━━━━━ STORED DATA ━━━━━

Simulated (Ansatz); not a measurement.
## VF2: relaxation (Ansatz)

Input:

━━━━━

All the entries above need to be reproduced exactly.

Simulated (Ansatz); not a measurement.
## VF2: relaxation (Ansatz)

Input:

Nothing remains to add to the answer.